* [Brief]: Below are entries; output exactly the lines from the one with "Settings: cutoff 420" to the one with "-46.13 | 4.79 |", both included, and nothing else.

* [Data to examine]:
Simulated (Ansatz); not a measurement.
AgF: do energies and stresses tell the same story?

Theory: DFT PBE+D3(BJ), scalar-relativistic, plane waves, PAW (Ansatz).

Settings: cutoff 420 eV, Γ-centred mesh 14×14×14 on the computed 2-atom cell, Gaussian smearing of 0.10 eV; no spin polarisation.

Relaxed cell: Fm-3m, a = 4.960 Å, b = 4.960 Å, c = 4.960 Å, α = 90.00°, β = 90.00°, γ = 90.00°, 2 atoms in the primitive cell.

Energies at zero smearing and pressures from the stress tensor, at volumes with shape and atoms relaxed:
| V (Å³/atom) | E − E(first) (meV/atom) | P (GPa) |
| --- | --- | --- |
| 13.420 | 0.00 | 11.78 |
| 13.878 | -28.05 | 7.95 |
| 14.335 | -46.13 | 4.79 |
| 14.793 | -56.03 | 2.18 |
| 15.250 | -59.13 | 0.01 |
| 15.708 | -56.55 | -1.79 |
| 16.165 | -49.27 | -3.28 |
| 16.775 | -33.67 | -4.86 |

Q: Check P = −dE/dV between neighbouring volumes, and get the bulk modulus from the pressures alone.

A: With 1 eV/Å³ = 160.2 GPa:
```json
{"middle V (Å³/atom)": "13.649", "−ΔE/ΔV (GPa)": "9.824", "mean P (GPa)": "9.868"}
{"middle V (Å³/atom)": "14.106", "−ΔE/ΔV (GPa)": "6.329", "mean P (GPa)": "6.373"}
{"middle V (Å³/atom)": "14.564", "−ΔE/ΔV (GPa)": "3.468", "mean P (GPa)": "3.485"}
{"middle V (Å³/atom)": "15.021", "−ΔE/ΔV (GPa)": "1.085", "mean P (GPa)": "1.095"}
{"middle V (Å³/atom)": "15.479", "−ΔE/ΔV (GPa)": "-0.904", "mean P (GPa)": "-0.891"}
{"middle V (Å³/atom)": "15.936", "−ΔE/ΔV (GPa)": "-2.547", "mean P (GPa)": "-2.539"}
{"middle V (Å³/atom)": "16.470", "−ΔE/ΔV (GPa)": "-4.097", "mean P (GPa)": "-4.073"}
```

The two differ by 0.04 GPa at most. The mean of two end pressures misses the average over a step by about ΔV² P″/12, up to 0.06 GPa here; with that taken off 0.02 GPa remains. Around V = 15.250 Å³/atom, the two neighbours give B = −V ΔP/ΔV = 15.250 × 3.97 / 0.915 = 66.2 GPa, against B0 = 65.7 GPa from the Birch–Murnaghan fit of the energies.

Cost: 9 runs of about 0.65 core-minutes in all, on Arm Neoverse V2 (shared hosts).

* [Solution]:
Settings: cutoff 420 eV, Γ-centred mesh 14×14×14 on the computed 2-atom cell, Gaussian smearing of 0.10 eV; no spin polarisation.

Relaxed cell: Fm-3m, a = 4.960 Å, b = 4.960 Å, c = 4.960 Å, α = 90.00°, β = 90.00°, γ = 90.00°, 2 atoms in the primitive cell.

Energies at zero smearing and pressures from the stress tensor, at volumes with shape and atoms relaxed:
| V (Å³/atom) | E − E(first) (meV/atom) | P (GPa) |
| --- | --- | --- |
| 13.420 | 0.00 | 11.78 |
| 13.878 | -28.05 | 7.95 |
| 14.335 | -46.13 | 4.79 |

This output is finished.